MATERIAL SHOWN:
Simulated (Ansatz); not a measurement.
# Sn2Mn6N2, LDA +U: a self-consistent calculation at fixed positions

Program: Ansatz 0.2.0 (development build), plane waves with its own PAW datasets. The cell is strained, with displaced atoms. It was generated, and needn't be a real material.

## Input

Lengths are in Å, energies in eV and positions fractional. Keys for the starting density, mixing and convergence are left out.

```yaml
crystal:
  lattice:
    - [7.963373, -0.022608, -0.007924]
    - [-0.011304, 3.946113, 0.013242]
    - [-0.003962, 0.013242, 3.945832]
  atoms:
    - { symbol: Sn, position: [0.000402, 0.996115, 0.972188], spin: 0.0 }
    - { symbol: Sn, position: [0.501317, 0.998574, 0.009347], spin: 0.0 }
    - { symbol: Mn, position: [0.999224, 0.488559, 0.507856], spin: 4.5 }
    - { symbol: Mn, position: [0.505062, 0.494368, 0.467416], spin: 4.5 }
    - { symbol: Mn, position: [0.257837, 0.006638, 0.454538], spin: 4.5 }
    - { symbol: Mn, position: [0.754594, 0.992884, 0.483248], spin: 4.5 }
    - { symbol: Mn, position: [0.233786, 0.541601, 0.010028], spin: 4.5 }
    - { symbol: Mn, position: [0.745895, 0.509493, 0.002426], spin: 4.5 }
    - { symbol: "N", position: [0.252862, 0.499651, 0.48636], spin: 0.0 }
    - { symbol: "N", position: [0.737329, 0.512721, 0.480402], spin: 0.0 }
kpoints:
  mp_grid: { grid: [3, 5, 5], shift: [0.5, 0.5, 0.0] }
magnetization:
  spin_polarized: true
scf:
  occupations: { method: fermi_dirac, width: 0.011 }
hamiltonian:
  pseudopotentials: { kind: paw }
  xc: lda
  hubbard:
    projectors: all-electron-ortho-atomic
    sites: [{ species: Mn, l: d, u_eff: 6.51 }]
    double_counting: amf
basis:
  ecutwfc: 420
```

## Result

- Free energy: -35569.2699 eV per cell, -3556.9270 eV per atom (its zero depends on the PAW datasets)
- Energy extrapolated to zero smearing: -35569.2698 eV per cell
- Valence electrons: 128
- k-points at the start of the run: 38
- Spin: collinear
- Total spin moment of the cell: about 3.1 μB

EXERCISE: The response should hold exactly the lines starting at the line with "- Valence electrons: 128" and ending at the line with "- Spin: collinear", and no other line of the material above.

WRITTEN REPLY:
- Valence electrons: 128
- k-points at the start of the run: 38
- Spin: collinear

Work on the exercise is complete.